WORK INSTRUCTION:
Each record that follows must be reproduced exactly.

Segment Start: SUPPLIED INFORMATION
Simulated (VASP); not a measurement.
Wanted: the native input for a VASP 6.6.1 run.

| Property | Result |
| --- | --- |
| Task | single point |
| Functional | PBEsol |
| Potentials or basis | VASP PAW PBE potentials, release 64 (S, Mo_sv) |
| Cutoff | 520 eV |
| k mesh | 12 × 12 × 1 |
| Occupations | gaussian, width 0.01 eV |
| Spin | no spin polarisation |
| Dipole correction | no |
Segment End: SUPPLIED INFORMATION

ANSWER AREA:
Simulated (VASP); not a measurement.
Wanted: the native input for a VASP 6.6.1 run.

| Property | Result |
| --- | --- |
| Task | single point |
| Functional | PBEsol |
| Potentials or basis | VASP PAW PBE potentials, release 64 (S, Mo_sv) |
| Cutoff | 520 eV |
| k mesh | 12 × 12 × 1 |
| Occupations | gaussian, width 0.01 eV |
| Spin | no spin polarisation |
| Dipole correction | no |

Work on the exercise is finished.